WORK TASK ::
Copy out every line of the data exactly.

DATA FOR ANALYSIS ::
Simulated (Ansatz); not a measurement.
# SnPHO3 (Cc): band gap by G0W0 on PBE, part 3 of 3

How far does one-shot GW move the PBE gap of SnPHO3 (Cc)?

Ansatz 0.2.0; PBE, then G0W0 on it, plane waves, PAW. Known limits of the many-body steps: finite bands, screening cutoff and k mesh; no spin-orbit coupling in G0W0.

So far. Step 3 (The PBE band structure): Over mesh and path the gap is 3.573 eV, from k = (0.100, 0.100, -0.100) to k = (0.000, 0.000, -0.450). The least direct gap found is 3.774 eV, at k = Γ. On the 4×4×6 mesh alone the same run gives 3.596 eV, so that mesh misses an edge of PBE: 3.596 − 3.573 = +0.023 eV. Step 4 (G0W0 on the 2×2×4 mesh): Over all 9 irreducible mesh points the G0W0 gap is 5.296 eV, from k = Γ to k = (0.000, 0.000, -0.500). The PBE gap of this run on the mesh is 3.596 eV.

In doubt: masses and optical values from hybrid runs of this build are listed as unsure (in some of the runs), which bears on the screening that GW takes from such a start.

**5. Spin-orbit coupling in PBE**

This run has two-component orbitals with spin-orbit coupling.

PROBLEM SOLUTION ::
Simulated (Ansatz); not a measurement.
# SnPHO3 (Cc): band gap by G0W0 on PBE, part 3 of 3

How far does one-shot GW move the PBE gap of SnPHO3 (Cc)?

Ansatz 0.2.0; PBE, then G0W0 on it, plane waves, PAW. Known limits of the many-body steps: finite bands, screening cutoff and k mesh; no spin-orbit coupling in G0W0.

So far. Step 3 (The PBE band structure): Over mesh and path the gap is 3.573 eV, from k = (0.100, 0.100, -0.100) to k = (0.000, 0.000, -0.450). The least direct gap found is 3.774 eV, at k = Γ. On the 4×4×6 mesh alone the same run gives 3.596 eV, so that mesh misses an edge of PBE: 3.596 − 3.573 = +0.023 eV. Step 4 (G0W0 on the 2×2×4 mesh): Over all 9 irreducible mesh points the G0W0 gap is 5.296 eV, from k = Γ to k = (0.000, 0.000, -0.500). The PBE gap of this run on the mesh is 3.596 eV.

In doubt: masses and optical values from hybrid runs of this build are listed as unsure (in some of the runs), which bears on the screening that GW takes from such a start.

**5. Spin-orbit coupling in PBE**

This run has two-component orbitals with spin-orbit coupling.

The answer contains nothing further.